═══ Source data ═══
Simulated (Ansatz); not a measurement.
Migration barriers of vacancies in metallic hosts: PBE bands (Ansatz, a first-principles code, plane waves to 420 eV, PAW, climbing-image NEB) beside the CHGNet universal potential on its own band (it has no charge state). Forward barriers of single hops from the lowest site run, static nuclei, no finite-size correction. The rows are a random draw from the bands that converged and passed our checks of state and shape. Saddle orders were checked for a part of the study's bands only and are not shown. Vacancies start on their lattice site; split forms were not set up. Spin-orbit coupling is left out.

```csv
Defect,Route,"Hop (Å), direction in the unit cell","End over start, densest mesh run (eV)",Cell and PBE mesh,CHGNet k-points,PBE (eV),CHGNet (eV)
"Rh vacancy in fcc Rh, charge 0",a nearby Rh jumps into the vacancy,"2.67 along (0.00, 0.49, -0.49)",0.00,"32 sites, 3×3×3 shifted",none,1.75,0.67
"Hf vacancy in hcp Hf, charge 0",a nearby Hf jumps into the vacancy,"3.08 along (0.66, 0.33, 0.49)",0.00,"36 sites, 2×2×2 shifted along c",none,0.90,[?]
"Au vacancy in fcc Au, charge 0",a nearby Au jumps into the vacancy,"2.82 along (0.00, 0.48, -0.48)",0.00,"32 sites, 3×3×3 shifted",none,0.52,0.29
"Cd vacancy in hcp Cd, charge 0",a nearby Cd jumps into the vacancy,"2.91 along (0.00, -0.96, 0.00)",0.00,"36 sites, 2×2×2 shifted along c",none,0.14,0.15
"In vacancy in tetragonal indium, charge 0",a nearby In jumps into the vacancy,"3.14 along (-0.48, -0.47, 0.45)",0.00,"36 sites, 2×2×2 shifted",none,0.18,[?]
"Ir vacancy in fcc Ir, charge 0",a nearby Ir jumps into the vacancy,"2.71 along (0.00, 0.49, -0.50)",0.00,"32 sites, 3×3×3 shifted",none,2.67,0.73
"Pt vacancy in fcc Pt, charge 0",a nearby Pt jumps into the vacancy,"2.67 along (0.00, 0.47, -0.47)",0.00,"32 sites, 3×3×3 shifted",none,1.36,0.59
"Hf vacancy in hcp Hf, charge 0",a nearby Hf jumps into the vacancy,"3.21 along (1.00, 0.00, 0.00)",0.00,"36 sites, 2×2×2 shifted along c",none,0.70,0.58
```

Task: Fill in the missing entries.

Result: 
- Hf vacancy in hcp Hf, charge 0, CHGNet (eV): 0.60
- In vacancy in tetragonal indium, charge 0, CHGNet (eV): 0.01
═══

Exercise — Would you print, exactly as written, every line above from the one holding "Task: Fill in the missing entries." through the one holding "- Hf vacancy", with both included and no other lines?

Exercise answer —
Task: Fill in the missing entries.

Result: 
- Hf vacancy in hcp Hf, charge 0, CHGNet (eV): 0.60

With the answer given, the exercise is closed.